#### [INFORMATION PROVIDED]
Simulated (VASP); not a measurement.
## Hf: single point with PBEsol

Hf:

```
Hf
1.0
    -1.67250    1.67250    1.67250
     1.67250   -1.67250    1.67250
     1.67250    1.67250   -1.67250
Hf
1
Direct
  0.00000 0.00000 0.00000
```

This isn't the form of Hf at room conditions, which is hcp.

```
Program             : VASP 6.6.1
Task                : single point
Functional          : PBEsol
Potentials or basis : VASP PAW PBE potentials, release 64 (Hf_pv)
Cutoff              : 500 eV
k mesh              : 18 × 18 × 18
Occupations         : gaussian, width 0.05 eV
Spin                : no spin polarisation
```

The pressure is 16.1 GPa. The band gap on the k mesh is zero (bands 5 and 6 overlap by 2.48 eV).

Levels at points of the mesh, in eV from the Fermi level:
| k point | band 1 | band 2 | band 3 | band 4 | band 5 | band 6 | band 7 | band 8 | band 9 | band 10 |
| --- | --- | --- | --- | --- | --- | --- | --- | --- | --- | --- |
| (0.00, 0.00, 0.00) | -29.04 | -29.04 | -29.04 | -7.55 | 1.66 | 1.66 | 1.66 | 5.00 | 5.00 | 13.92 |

#### [REQUIRED ACTION]
In the listing above, locate the line containing "The pressure is" and the line containing "9 | band 10 |". Transcribe those two lines and everything between them, exactly as written.

#### [WRITTEN REPLY]
The pressure is 16.1 GPa. The band gap on the k mesh is zero (bands 5 and 6 overlap by 2.48 eV).

Levels at points of the mesh, in eV from the Fermi level:
| k point | band 1 | band 2 | band 3 | band 4 | band 5 | band 6 | band 7 | band 8 | band 9 | band 10 |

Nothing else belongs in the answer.